* Work item
Quote exactly the lines spanning from the top of the data below to the line that contains "Q: What does", including both.

____________

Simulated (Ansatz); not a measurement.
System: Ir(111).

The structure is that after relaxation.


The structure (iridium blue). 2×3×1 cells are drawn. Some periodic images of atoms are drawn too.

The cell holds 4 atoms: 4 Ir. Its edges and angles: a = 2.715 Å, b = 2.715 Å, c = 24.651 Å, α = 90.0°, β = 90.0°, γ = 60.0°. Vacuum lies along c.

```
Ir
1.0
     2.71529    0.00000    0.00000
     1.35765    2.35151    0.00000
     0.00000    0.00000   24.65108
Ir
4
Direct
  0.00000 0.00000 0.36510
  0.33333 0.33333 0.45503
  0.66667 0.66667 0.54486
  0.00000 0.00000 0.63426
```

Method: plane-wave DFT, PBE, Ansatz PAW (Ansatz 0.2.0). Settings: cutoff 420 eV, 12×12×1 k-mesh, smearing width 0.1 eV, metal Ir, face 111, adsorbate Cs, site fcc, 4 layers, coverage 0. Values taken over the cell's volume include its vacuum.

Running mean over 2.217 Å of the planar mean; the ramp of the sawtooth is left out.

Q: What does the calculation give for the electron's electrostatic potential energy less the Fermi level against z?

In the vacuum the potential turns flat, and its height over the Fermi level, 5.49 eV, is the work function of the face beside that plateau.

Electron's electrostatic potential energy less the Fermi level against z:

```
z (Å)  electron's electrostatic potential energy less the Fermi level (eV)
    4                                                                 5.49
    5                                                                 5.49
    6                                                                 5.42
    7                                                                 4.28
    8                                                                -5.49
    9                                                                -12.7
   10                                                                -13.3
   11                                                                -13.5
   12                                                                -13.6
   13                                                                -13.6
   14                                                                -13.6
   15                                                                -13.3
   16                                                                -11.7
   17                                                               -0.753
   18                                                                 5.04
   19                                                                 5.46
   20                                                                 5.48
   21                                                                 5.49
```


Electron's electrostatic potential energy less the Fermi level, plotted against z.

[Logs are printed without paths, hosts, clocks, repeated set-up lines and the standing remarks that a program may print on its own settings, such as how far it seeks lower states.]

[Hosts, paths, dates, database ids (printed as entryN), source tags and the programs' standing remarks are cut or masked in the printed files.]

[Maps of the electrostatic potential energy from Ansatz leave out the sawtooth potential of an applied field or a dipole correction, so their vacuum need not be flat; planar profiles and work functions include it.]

____________

* Written reply
Simulated (Ansatz); not a measurement.
System: Ir(111).

The structure is that after relaxation.


The structure (iridium blue). 2×3×1 cells are drawn. Some periodic images of atoms are drawn too.

The cell holds 4 atoms: 4 Ir. Its edges and angles: a = 2.715 Å, b = 2.715 Å, c = 24.651 Å, α = 90.0°, β = 90.0°, γ = 60.0°. Vacuum lies along c.

```
Ir
1.0
     2.71529    0.00000    0.00000
     1.35765    2.35151    0.00000
     0.00000    0.00000   24.65108
Ir
4
Direct
  0.00000 0.00000 0.36510
  0.33333 0.33333 0.45503
  0.66667 0.66667 0.54486
  0.00000 0.00000 0.63426
```

Method: plane-wave DFT, PBE, Ansatz PAW (Ansatz 0.2.0). Settings: cutoff 420 eV, 12×12×1 k-mesh, smearing width 0.1 eV, metal Ir, face 111, adsorbate Cs, site fcc, 4 layers, coverage 0. Values taken over the cell's volume include its vacuum.

Running mean over 2.217 Å of the planar mean; the ramp of the sawtooth is left out.

Q: What does the calculation give for the electron's electrostatic potential energy less the Fermi level against z?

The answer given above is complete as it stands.